GIVEN INFORMATION:
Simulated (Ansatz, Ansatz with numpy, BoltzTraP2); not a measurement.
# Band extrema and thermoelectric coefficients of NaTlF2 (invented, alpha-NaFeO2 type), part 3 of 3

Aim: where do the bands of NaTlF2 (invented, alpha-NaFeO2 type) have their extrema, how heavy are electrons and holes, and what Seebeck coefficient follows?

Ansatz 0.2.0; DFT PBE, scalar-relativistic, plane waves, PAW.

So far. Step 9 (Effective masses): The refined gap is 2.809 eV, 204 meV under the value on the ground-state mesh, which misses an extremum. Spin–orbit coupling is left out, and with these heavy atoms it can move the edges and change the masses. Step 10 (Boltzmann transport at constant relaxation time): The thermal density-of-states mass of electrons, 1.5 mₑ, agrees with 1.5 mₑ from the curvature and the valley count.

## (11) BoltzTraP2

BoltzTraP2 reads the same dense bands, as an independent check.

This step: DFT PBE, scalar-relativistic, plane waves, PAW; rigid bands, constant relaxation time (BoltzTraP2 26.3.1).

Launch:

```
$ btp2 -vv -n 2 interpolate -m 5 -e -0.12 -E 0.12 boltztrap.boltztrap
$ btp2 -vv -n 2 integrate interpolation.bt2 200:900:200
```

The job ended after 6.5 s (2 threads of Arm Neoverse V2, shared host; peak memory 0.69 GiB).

WORK TASK:
Please copy each line above exactly as written.

RESPONSE AREA:
Simulated (Ansatz, Ansatz with numpy, BoltzTraP2); not a measurement.
# Band extrema and thermoelectric coefficients of NaTlF2 (invented, alpha-NaFeO2 type), part 3 of 3

Aim: where do the bands of NaTlF2 (invented, alpha-NaFeO2 type) have their extrema, how heavy are electrons and holes, and what Seebeck coefficient follows?

Ansatz 0.2.0; DFT PBE, scalar-relativistic, plane waves, PAW.

So far. Step 9 (Effective masses): The refined gap is 2.809 eV, 204 meV under the value on the ground-state mesh, which misses an extremum. Spin–orbit coupling is left out, and with these heavy atoms it can move the edges and change the masses. Step 10 (Boltzmann transport at constant relaxation time): The thermal density-of-states mass of electrons, 1.5 mₑ, agrees with 1.5 mₑ from the curvature and the valley count.

## (11) BoltzTraP2

BoltzTraP2 reads the same dense bands, as an independent check.

This step: DFT PBE, scalar-relativistic, plane waves, PAW; rigid bands, constant relaxation time (BoltzTraP2 26.3.1).

Launch:

```
$ btp2 -vv -n 2 interpolate -m 5 -e -0.12 -E 0.12 boltztrap.boltztrap
$ btp2 -vv -n 2 integrate interpolation.bt2 200:900:200
```

The job ended after 6.5 s (2 threads of Arm Neoverse V2, shared host; peak memory 0.69 GiB).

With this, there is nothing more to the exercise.